Brief
Take the data that follows and retype it word for word.

Given records
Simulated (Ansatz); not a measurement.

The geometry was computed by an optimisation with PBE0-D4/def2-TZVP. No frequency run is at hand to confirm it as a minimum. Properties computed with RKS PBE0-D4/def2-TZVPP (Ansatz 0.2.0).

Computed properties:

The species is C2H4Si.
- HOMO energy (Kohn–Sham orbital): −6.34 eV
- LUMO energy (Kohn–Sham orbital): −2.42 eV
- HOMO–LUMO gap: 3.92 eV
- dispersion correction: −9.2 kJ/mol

Result
Simulated (Ansatz); not a measurement.

The geometry was computed by an optimisation with PBE0-D4/def2-TZVP. No frequency run is at hand to confirm it as a minimum. Properties computed with RKS PBE0-D4/def2-TZVPP (Ansatz 0.2.0).

Computed properties:

The species is C2H4Si.
- HOMO energy (Kohn–Sham orbital): −6.34 eV
- LUMO energy (Kohn–Sham orbital): −2.42 eV
- HOMO–LUMO gap: 3.92 eV
- dispersion correction: −9.2 kJ/mol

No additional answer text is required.